A stretch of the entries below is to be set down exactly, running from the line with "Program: ABINIT 10.8.3." through the line with "Symmetry: R3, No.", both included, and no other line.

────────────────────

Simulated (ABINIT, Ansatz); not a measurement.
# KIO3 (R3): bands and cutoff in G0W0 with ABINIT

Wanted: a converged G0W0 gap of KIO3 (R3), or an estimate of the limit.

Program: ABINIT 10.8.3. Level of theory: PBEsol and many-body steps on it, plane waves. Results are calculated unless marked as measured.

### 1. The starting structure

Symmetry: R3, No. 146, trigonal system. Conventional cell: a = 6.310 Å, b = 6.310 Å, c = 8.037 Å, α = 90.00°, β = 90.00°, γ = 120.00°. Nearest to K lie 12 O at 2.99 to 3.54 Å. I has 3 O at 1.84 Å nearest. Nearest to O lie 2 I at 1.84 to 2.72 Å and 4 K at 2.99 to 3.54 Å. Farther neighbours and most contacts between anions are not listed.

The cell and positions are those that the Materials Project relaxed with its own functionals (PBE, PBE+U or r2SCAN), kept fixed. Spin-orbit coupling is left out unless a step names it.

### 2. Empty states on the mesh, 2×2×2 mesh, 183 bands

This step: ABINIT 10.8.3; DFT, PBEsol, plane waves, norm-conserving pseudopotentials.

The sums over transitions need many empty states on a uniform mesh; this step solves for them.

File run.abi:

────────────────────

→ Exercise output:
Program: ABINIT 10.8.3. Level of theory: PBEsol and many-body steps on it, plane waves. Results are calculated unless marked as measured.

### 1. The starting structure

Symmetry: R3, No. 146, trigonal system. Conventional cell: a = 6.310 Å, b = 6.310 Å, c = 8.037 Å, α = 90.00°, β = 90.00°, γ = 120.00°. Nearest to K lie 12 O at 2.99 to 3.54 Å. I has 3 O at 1.84 Å nearest. Nearest to O lie 2 I at 1.84 to 2.72 Å and 4 K at 2.99 to 3.54 Å. Farther neighbours and most contacts between anions are not listed.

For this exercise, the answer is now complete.